Work instruction:
In the listing below, locate the line that contains "Space group Fd-3m:1" and the line that contains "Solution. B is". Restate word for word those two lines and every line between them, and nothing else.

==============================

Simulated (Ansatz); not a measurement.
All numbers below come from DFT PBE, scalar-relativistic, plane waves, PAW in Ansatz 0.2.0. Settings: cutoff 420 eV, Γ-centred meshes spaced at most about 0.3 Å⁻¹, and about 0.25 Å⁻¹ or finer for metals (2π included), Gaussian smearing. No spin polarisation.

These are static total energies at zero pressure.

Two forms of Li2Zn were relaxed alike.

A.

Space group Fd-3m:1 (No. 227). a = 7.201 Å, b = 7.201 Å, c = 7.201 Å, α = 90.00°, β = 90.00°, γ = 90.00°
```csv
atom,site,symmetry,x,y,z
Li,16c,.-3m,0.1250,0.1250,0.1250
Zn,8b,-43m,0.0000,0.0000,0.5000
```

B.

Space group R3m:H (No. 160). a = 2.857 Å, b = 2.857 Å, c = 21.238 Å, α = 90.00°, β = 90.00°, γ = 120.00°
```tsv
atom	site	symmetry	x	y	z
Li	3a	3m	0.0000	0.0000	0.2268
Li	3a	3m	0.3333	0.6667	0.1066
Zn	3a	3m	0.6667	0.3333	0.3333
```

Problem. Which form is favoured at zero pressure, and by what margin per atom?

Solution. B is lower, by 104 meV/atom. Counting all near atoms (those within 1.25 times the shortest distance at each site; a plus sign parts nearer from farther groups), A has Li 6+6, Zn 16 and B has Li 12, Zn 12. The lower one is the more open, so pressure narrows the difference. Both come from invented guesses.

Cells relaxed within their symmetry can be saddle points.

==============================

Exercise output:
Space group Fd-3m:1 (No. 227). a = 7.201 Å, b = 7.201 Å, c = 7.201 Å, α = 90.00°, β = 90.00°, γ = 90.00°
```csv
atom,site,symmetry,x,y,z
Li,16c,.-3m,0.1250,0.1250,0.1250
Zn,8b,-43m,0.0000,0.0000,0.5000
```

B.

Space group R3m:H (No. 160). a = 2.857 Å, b = 2.857 Å, c = 21.238 Å, α = 90.00°, β = 90.00°, γ = 120.00°
```tsv
atom	site	symmetry	x	y	z
Li	3a	3m	0.0000	0.0000	0.2268
Li	3a	3m	0.3333	0.6667	0.1066
Zn	3a	3m	0.6667	0.3333	0.3333
```

Problem. Which form is favoured at zero pressure, and by what margin per atom?

Solution. B is lower, by 104 meV/atom. Counting all near atoms (those within 1.25 times the shortest distance at each site; a plus sign parts nearer from farther groups), A has Li 6+6, Zn 16 and B has Li 12, Zn 12. The lower one is the more open, so pressure narrows the difference. Both come from invented guesses.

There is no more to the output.